- WORK TASK -
For this exercise, repeat every line of the material exactly.

──────── DATA EXCERPTS
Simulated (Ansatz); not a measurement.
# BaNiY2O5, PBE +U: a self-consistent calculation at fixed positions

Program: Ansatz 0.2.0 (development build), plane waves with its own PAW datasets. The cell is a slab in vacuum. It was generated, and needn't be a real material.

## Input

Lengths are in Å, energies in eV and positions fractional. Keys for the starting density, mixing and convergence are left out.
────────────────

- EXERCISE ANSWER -
Simulated (Ansatz); not a measurement.
# BaNiY2O5, PBE +U: a self-consistent calculation at fixed positions

Program: Ansatz 0.2.0 (development build), plane waves with its own PAW datasets. The cell is a slab in vacuum. It was generated, and needn't be a real material.

## Input

Lengths are in Å, energies in eV and positions fractional. Keys for the starting density, mixing and convergence are left out.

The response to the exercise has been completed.